DATA PROVIDED -
_ _ _ _ _

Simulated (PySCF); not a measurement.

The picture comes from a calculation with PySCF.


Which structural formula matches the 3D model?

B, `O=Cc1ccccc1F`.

_ _ _ _ _

EXERCISE - Extract every record and return it verbatim.

YOUR RESPONSE -
Simulated (PySCF); not a measurement.

The picture comes from a calculation with PySCF.


Which structural formula matches the 3D model?

B, `O=Cc1ccccc1F`.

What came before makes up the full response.